▸ Action item:
For the listing below, return the line containing "Program: Ansatz 0.2.0.", the line containing "## (1) Set-up", and all lines in between, exactly as written and nothing else.

▸ Extracted entries:
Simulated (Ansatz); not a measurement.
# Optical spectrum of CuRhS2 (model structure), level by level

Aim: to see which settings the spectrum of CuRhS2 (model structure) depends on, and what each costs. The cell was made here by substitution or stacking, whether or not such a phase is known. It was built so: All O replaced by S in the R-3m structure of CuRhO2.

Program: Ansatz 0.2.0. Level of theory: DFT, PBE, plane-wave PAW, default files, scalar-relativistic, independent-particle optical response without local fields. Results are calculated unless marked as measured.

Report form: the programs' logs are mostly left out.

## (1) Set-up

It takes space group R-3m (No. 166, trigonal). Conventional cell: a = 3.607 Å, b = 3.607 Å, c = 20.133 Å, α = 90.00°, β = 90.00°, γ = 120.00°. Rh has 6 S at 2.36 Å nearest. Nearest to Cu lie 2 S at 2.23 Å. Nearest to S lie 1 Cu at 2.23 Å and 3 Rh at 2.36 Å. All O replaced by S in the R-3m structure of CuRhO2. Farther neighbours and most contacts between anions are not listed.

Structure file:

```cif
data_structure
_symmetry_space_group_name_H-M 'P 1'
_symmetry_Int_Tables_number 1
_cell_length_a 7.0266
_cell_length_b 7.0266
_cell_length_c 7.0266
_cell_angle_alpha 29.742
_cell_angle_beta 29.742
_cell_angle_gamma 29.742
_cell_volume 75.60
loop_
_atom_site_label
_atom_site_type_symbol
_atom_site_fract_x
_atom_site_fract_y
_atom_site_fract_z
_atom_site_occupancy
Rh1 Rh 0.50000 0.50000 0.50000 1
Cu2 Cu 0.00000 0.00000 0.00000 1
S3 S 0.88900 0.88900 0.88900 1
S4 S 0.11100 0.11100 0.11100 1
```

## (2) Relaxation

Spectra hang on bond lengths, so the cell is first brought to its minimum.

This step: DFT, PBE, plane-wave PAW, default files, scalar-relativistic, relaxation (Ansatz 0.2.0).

▸ Worked solution:
Program: Ansatz 0.2.0. Level of theory: DFT, PBE, plane-wave PAW, default files, scalar-relativistic, independent-particle optical response without local fields. Results are calculated unless marked as measured.

Report form: the programs' logs are mostly left out.

## (1) Set-up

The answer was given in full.